* _Task item_:
Repeat exactly the opening lines of the records, ending with the line that contains "Q: Which contacts does the surface bridge?".

* _Records provided_:
********************
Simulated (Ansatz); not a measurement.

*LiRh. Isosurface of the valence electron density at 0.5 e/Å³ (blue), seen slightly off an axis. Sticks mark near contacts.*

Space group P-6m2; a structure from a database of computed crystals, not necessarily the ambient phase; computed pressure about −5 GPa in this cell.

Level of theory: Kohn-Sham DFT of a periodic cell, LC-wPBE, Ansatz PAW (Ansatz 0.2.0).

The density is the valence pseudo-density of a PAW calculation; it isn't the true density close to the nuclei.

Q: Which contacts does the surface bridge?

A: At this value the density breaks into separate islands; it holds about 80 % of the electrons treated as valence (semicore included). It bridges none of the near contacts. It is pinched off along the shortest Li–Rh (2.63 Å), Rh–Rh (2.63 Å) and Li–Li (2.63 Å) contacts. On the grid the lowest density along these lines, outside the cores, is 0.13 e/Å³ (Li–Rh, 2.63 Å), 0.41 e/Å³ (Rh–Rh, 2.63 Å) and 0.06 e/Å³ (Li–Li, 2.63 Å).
********************

* _Your response_:
Simulated (Ansatz); not a measurement.

*LiRh. Isosurface of the valence electron density at 0.5 e/Å³ (blue), seen slightly off an axis. Sticks mark near contacts.*

Space group P-6m2; a structure from a database of computed crystals, not necessarily the ambient phase; computed pressure about −5 GPa in this cell.

Level of theory: Kohn-Sham DFT of a periodic cell, LC-wPBE, Ansatz PAW (Ansatz 0.2.0).

The density is the valence pseudo-density of a PAW calculation; it isn't the true density close to the nuclei.

Q: Which contacts does the surface bridge?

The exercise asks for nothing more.